= = = = =

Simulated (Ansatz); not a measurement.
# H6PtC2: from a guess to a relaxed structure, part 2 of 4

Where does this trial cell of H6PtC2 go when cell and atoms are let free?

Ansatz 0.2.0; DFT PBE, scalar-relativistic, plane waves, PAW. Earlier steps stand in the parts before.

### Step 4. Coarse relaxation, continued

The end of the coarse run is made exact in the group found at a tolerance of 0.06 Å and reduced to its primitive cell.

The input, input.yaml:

= = = = =

Return the listing. Match it exactly.

Simulated (Ansatz); not a measurement.
# H6PtC2: from a guess to a relaxed structure, part 2 of 4

Where does this trial cell of H6PtC2 go when cell and atoms are let free?

Ansatz 0.2.0; DFT PBE, scalar-relativistic, plane waves, PAW. Earlier steps stand in the parts before.

### Step 4. Coarse relaxation, continued

The end of the coarse run is made exact in the group found at a tolerance of 0.06 Å and reduced to its primitive cell.

The input, input.yaml:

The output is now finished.